(Work request) Begin with the first line of the entries below. Copy each line exactly, stopping after the one that contains "The calculation used".

[[ Data provided open ]]

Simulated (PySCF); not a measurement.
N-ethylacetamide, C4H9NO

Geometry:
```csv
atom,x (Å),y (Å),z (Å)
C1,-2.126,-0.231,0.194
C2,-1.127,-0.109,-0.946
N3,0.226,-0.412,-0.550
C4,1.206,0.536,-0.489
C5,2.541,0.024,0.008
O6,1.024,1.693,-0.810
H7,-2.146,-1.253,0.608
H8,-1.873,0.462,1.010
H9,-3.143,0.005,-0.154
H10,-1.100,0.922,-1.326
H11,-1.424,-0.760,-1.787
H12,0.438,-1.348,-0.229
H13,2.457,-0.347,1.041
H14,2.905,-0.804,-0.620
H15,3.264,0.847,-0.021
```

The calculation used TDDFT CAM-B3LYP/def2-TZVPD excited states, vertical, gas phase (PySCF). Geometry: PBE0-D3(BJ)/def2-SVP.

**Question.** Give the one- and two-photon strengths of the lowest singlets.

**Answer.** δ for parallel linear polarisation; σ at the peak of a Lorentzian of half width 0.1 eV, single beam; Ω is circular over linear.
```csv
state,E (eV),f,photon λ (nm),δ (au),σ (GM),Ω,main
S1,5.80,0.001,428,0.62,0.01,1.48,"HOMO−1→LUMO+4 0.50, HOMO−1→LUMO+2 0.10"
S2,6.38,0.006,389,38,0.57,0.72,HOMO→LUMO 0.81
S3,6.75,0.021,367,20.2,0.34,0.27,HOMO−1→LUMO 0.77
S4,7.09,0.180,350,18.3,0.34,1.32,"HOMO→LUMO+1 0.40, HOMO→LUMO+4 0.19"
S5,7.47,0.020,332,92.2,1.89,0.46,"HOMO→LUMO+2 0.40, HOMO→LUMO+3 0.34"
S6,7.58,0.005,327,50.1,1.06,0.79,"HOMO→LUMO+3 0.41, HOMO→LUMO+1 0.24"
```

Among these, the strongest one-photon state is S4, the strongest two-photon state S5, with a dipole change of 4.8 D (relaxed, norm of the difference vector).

[[ Data provided closed ]]

(Answer box)
Simulated (PySCF); not a measurement.
N-ethylacetamide, C4H9NO

Geometry:
```csv
atom,x (Å),y (Å),z (Å)
C1,-2.126,-0.231,0.194
C2,-1.127,-0.109,-0.946
N3,0.226,-0.412,-0.550
C4,1.206,0.536,-0.489
C5,2.541,0.024,0.008
O6,1.024,1.693,-0.810
H7,-2.146,-1.253,0.608
H8,-1.873,0.462,1.010
H9,-3.143,0.005,-0.154
H10,-1.100,0.922,-1.326
H11,-1.424,-0.760,-1.787
H12,0.438,-1.348,-0.229
H13,2.457,-0.347,1.041
H14,2.905,-0.804,-0.620
H15,3.264,0.847,-0.021
```

The calculation used TDDFT CAM-B3LYP/def2-TZVPD excited states, vertical, gas phase (PySCF). Geometry: PBE0-D3(BJ)/def2-SVP.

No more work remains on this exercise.